The answer must be the full listing, repeated word for word.

Extracted information START

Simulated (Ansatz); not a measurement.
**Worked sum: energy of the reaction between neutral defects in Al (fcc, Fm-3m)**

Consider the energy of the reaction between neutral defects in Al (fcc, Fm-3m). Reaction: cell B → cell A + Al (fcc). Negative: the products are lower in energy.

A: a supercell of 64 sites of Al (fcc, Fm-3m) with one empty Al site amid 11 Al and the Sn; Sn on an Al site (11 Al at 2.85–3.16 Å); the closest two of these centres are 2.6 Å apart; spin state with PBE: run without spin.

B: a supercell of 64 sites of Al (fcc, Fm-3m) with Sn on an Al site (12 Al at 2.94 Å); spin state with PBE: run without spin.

Extracted information END

Answer box ::
Simulated (Ansatz); not a measurement.
**Worked sum: energy of the reaction between neutral defects in Al (fcc, Fm-3m)**

Consider the energy of the reaction between neutral defects in Al (fcc, Fm-3m). Reaction: cell B → cell A + Al (fcc). Negative: the products are lower in energy.

A: a supercell of 64 sites of Al (fcc, Fm-3m) with one empty Al site amid 11 Al and the Sn; Sn on an Al site (11 Al at 2.85–3.16 Å); the closest two of these centres are 2.6 Å apart; spin state with PBE: run without spin.

B: a supercell of 64 sites of Al (fcc, Fm-3m) with Sn on an Al site (12 Al at 2.94 Å); spin state with PBE: run without spin.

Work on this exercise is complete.